Start of ENTRIES SHOWN
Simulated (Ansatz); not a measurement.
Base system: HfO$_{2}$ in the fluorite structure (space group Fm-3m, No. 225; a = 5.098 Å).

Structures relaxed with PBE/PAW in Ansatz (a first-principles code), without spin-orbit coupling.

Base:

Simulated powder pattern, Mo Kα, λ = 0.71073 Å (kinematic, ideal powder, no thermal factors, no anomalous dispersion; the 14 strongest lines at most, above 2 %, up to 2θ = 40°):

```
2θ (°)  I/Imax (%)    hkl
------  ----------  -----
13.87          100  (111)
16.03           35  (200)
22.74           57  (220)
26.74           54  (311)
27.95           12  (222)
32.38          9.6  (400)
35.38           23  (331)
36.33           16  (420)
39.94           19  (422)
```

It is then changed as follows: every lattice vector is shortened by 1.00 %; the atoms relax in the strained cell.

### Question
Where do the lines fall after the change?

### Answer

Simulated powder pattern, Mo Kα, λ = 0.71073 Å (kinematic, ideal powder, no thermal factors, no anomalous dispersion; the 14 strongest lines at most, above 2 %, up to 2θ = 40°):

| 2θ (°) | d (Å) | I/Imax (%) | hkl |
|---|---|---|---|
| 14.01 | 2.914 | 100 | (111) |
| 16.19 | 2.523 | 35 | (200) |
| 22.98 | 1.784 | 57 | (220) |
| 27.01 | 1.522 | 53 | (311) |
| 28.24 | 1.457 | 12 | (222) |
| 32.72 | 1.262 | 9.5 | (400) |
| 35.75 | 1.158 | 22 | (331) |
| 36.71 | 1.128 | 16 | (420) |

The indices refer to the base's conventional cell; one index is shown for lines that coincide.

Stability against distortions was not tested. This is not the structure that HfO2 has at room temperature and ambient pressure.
End of ENTRIES SHOWN

Transcribe the entries above word for word, from the first line through the line containing "16 | (420) |", and nothing else.

Simulated (Ansatz); not a measurement.
Base system: HfO$_{2}$ in the fluorite structure (space group Fm-3m, No. 225; a = 5.098 Å).

Structures relaxed with PBE/PAW in Ansatz (a first-principles code), without spin-orbit coupling.

Base:

Simulated powder pattern, Mo Kα, λ = 0.71073 Å (kinematic, ideal powder, no thermal factors, no anomalous dispersion; the 14 strongest lines at most, above 2 %, up to 2θ = 40°):

```
2θ (°)  I/Imax (%)    hkl
------  ----------  -----
13.87          100  (111)
16.03           35  (200)
22.74           57  (220)
26.74           54  (311)
27.95           12  (222)
32.38          9.6  (400)
35.38           23  (331)
36.33           16  (420)
39.94           19  (422)
```

It is then changed as follows: every lattice vector is shortened by 1.00 %; the atoms relax in the strained cell.

### Question
Where do the lines fall after the change?

### Answer

Simulated powder pattern, Mo Kα, λ = 0.71073 Å (kinematic, ideal powder, no thermal factors, no anomalous dispersion; the 14 strongest lines at most, above 2 %, up to 2θ = 40°):

| 2θ (°) | d (Å) | I/Imax (%) | hkl |
|---|---|---|---|
| 14.01 | 2.914 | 100 | (111) |
| 16.19 | 2.523 | 35 | (200) |
| 22.98 | 1.784 | 57 | (220) |
| 27.01 | 1.522 | 53 | (311) |
| 28.24 | 1.457 | 12 | (222) |
| 32.72 | 1.262 | 9.5 | (400) |
| 35.75 | 1.158 | 22 | (331) |
| 36.71 | 1.128 | 16 | (420) |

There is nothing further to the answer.